• **Task item**: The records come next. Copy all of them exactly.

::::::

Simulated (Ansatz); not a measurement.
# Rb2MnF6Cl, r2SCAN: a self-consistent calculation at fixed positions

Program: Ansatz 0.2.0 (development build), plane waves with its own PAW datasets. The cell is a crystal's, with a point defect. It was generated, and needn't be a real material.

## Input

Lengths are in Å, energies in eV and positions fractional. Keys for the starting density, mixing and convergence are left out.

::::::

• **Your response**:
Simulated (Ansatz); not a measurement.
# Rb2MnF6Cl, r2SCAN: a self-consistent calculation at fixed positions

Program: Ansatz 0.2.0 (development build), plane waves with its own PAW datasets. The cell is a crystal's, with a point defect. It was generated, and needn't be a real material.

## Input

Lengths are in Å, energies in eV and positions fractional. Keys for the starting density, mixing and convergence are left out.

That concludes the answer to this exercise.